*Work request:* An unaltered copy of every line below is the expected output.

*Dataset content:*
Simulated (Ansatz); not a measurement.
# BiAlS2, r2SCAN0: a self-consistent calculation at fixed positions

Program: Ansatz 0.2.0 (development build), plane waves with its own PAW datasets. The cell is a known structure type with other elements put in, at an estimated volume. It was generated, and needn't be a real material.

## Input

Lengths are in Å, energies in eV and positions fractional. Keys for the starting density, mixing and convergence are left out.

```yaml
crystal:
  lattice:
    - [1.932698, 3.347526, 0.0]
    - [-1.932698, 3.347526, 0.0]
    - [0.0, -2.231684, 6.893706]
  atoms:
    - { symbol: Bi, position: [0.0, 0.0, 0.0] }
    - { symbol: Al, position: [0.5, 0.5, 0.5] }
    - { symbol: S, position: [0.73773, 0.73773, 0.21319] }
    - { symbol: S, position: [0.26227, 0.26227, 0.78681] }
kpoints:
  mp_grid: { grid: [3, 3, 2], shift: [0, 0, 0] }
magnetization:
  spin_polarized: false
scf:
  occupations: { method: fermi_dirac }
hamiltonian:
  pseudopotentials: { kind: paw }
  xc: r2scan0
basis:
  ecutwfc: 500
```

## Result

*Written solution:*
Simulated (Ansatz); not a measurement.
# BiAlS2, r2SCAN0: a self-consistent calculation at fixed positions

Program: Ansatz 0.2.0 (development build), plane waves with its own PAW datasets. The cell is a known structure type with other elements put in, at an estimated volume. It was generated, and needn't be a real material.

## Input

Lengths are in Å, energies in eV and positions fractional. Keys for the starting density, mixing and convergence are left out.

```yaml
crystal:
  lattice:
    - [1.932698, 3.347526, 0.0]
    - [-1.932698, 3.347526, 0.0]
    - [0.0, -2.231684, 6.893706]
  atoms:
    - { symbol: Bi, position: [0.0, 0.0, 0.0] }
    - { symbol: Al, position: [0.5, 0.5, 0.5] }
    - { symbol: S, position: [0.73773, 0.73773, 0.21319] }
    - { symbol: S, position: [0.26227, 0.26227, 0.78681] }
kpoints:
  mp_grid: { grid: [3, 3, 2], shift: [0, 0, 0] }
magnetization:
  spin_polarized: false
scf:
  occupations: { method: fermi_dirac }
hamiltonian:
  pseudopotentials: { kind: paw }
  xc: r2scan0
basis:
  ecutwfc: 500
```

## Result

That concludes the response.